> [Task item]: Repeat each entry in full, exactly.

Dataset content Start Marker
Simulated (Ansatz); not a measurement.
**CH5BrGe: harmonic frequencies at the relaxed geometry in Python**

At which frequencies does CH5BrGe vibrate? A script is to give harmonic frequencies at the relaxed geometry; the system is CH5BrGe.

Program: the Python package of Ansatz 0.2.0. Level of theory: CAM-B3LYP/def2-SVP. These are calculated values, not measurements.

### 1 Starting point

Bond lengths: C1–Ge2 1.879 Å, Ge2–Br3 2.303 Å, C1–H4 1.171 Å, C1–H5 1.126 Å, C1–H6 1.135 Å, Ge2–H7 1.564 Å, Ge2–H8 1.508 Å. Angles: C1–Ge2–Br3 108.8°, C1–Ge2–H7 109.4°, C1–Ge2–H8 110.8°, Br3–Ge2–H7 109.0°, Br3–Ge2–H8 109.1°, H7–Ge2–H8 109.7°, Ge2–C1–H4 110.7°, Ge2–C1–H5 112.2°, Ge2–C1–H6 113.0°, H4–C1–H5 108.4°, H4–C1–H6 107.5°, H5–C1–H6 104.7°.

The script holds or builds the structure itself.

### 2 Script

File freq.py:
Dataset content End Marker

> [Answer section]:
Simulated (Ansatz); not a measurement.
**CH5BrGe: harmonic frequencies at the relaxed geometry in Python**

At which frequencies does CH5BrGe vibrate? A script is to give harmonic frequencies at the relaxed geometry; the system is CH5BrGe.

Program: the Python package of Ansatz 0.2.0. Level of theory: CAM-B3LYP/def2-SVP. These are calculated values, not measurements.

### 1 Starting point

Bond lengths: C1–Ge2 1.879 Å, Ge2–Br3 2.303 Å, C1–H4 1.171 Å, C1–H5 1.126 Å, C1–H6 1.135 Å, Ge2–H7 1.564 Å, Ge2–H8 1.508 Å. Angles: C1–Ge2–Br3 108.8°, C1–Ge2–H7 109.4°, C1–Ge2–H8 110.8°, Br3–Ge2–H7 109.0°, Br3–Ge2–H8 109.1°, H7–Ge2–H8 109.7°, Ge2–C1–H4 110.7°, Ge2–C1–H5 112.2°, Ge2–C1–H6 113.0°, H4–C1–H5 108.4°, H4–C1–H6 107.5°, H5–C1–H6 104.7°.

The script holds or builds the structure itself.

### 2 Script

File freq.py:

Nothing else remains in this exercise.